◆ Brief ◆
Return the lines exactly as they stand, from the first of the material through the line containing "The input files".

◆ Provided material ◆
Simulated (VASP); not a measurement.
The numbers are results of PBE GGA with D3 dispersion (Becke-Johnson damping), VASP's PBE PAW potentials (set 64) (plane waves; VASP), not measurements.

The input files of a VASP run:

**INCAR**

◆ Your response ◆
Simulated (VASP); not a measurement.
The numbers are results of PBE GGA with D3 dispersion (Becke-Johnson damping), VASP's PBE PAW potentials (set 64) (plane waves; VASP), not measurements.

The input files of a VASP run:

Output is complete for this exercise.